Task item:
Up to and including the line containing "### Step 1. Starting point", please reproduce the lines of the listing below, starting from the top.

Given entries:
***
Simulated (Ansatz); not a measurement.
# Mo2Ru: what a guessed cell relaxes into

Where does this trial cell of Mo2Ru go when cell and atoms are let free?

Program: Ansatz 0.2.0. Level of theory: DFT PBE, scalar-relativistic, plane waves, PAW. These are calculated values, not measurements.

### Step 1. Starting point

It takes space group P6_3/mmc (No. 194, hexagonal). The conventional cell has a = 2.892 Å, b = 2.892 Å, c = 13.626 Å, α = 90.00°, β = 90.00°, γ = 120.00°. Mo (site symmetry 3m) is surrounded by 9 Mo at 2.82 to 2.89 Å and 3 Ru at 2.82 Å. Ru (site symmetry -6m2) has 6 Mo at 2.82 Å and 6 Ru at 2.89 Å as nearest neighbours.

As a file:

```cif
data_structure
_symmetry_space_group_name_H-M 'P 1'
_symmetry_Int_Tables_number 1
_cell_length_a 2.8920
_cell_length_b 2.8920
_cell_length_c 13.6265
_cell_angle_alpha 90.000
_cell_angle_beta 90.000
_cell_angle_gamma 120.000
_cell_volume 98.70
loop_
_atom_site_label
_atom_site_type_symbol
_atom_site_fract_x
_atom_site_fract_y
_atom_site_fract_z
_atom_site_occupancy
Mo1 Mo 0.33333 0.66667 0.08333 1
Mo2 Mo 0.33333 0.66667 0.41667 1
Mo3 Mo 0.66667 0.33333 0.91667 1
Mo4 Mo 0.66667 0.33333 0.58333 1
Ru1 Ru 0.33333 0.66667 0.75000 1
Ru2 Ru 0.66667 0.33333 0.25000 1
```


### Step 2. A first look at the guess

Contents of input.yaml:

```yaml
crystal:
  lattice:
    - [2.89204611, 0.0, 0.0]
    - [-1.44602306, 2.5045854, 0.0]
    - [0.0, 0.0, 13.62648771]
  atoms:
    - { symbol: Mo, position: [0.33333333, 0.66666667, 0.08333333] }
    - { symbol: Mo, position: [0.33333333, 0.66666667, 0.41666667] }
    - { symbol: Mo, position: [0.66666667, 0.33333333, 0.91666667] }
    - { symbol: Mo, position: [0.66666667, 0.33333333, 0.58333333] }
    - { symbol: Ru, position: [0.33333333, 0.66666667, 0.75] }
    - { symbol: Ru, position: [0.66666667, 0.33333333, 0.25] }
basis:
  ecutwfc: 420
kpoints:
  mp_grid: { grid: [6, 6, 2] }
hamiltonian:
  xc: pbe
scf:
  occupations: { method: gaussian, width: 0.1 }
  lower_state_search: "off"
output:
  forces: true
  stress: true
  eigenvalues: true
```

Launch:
***

Reply:
Simulated (Ansatz); not a measurement.
# Mo2Ru: what a guessed cell relaxes into

Where does this trial cell of Mo2Ru go when cell and atoms are let free?

Program: Ansatz 0.2.0. Level of theory: DFT PBE, scalar-relativistic, plane waves, PAW. These are calculated values, not measurements.

### Step 1. Starting point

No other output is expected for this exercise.